....................

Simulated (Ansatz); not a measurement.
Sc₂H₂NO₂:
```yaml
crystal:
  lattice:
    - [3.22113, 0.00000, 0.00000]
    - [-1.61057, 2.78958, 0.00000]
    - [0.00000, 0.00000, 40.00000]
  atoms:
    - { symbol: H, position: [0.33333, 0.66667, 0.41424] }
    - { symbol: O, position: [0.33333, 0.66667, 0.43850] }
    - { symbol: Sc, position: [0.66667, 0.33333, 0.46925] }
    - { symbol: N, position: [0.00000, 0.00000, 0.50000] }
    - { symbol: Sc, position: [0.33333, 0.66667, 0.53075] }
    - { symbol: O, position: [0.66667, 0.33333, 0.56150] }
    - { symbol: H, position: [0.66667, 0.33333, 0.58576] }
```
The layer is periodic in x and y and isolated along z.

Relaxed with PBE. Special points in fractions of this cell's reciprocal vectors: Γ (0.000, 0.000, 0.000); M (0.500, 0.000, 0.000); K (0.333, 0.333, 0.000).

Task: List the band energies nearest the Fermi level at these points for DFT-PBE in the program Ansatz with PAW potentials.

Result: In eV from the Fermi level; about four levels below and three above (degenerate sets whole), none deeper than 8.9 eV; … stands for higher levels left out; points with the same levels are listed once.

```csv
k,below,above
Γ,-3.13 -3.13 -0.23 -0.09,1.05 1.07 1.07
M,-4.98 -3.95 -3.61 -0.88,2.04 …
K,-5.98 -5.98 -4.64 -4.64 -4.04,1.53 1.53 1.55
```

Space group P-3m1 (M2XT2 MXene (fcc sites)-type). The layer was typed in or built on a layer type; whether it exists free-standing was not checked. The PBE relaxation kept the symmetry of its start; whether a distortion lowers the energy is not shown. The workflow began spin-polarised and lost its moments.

....................

**Task item:** Your answer must be the lines from the first line of the entries above through the line that contains "The layer is", written out exactly.

**Reply:**
Simulated (Ansatz); not a measurement.
Sc₂H₂NO₂:
```yaml
crystal:
  lattice:
    - [3.22113, 0.00000, 0.00000]
    - [-1.61057, 2.78958, 0.00000]
    - [0.00000, 0.00000, 40.00000]
  atoms:
    - { symbol: H, position: [0.33333, 0.66667, 0.41424] }
    - { symbol: O, position: [0.33333, 0.66667, 0.43850] }
    - { symbol: Sc, position: [0.66667, 0.33333, 0.46925] }
    - { symbol: N, position: [0.00000, 0.00000, 0.50000] }
    - { symbol: Sc, position: [0.33333, 0.66667, 0.53075] }
    - { symbol: O, position: [0.66667, 0.33333, 0.56150] }
    - { symbol: H, position: [0.66667, 0.33333, 0.58576] }
```
The layer is periodic in x and y and isolated along z.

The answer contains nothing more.